■ Exercise
Reproduce the entries from their first line up to and including the line with "Starting order: parallel". Leave out everything after it.

■ Extracted material
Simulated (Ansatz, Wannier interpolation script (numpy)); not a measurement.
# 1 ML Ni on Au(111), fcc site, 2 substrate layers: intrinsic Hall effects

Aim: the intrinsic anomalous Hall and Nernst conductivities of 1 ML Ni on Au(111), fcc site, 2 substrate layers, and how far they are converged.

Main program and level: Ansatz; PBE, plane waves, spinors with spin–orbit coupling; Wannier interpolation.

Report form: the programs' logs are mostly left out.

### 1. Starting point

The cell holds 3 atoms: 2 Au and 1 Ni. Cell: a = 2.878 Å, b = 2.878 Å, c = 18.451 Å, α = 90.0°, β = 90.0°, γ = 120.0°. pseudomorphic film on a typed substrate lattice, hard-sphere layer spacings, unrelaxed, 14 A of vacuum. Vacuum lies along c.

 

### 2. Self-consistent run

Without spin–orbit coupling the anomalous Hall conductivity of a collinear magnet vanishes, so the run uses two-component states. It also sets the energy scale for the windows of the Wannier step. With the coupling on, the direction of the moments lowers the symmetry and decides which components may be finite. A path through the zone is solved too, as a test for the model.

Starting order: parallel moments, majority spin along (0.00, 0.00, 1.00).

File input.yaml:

■ Task answer
Simulated (Ansatz, Wannier interpolation script (numpy)); not a measurement.
# 1 ML Ni on Au(111), fcc site, 2 substrate layers: intrinsic Hall effects

Aim: the intrinsic anomalous Hall and Nernst conductivities of 1 ML Ni on Au(111), fcc site, 2 substrate layers, and how far they are converged.

Main program and level: Ansatz; PBE, plane waves, spinors with spin–orbit coupling; Wannier interpolation.

Report form: the programs' logs are mostly left out.

### 1. Starting point

The cell holds 3 atoms: 2 Au and 1 Ni. Cell: a = 2.878 Å, b = 2.878 Å, c = 18.451 Å, α = 90.0°, β = 90.0°, γ = 120.0°. pseudomorphic film on a typed substrate lattice, hard-sphere layer spacings, unrelaxed, 14 A of vacuum. Vacuum lies along c.

 

### 2. Self-consistent run

Without spin–orbit coupling the anomalous Hall conductivity of a collinear magnet vanishes, so the run uses two-component states. It also sets the energy scale for the windows of the Wannier step. With the coupling on, the direction of the moments lowers the symmetry and decides which components may be finite. A path through the zone is solved too, as a test for the model.

Starting order: parallel moments, majority spin along (0.00, 0.00, 1.00).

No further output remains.